Work item: The records are to be repeated in full. Every line must match.

Excerpted records:
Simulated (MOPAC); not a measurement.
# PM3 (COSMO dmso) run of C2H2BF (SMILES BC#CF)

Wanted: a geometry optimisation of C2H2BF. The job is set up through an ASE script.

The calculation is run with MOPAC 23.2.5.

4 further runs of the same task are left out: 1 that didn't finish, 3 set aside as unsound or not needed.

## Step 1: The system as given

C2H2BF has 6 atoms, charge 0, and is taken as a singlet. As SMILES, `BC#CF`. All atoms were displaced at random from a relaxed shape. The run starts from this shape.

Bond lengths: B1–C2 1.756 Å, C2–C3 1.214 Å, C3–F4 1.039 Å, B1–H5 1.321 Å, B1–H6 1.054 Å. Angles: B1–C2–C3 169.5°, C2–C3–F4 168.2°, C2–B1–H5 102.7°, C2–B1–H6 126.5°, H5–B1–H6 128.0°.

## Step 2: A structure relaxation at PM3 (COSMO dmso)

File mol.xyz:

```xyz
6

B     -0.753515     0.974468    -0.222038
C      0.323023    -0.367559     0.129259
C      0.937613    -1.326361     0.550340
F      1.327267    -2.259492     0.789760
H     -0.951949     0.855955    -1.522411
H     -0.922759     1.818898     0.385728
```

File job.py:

Response box:
Simulated (MOPAC); not a measurement.
# PM3 (COSMO dmso) run of C2H2BF (SMILES BC#CF)

Wanted: a geometry optimisation of C2H2BF. The job is set up through an ASE script.

The calculation is run with MOPAC 23.2.5.

4 further runs of the same task are left out: 1 that didn't finish, 3 set aside as unsound or not needed.

## Step 1: The system as given

C2H2BF has 6 atoms, charge 0, and is taken as a singlet. As SMILES, `BC#CF`. All atoms were displaced at random from a relaxed shape. The run starts from this shape.

Bond lengths: B1–C2 1.756 Å, C2–C3 1.214 Å, C3–F4 1.039 Å, B1–H5 1.321 Å, B1–H6 1.054 Å. Angles: B1–C2–C3 169.5°, C2–C3–F4 168.2°, C2–B1–H5 102.7°, C2–B1–H6 126.5°, H5–B1–H6 128.0°.

## Step 2: A structure relaxation at PM3 (COSMO dmso)

File mol.xyz:

```xyz
6

B     -0.753515     0.974468    -0.222038
C      0.323023    -0.367559     0.129259
C      0.937613    -1.326361     0.550340
F      1.327267    -2.259492     0.789760
H     -0.951949     0.855955    -1.522411
H     -0.922759     1.818898     0.385728
```

File job.py:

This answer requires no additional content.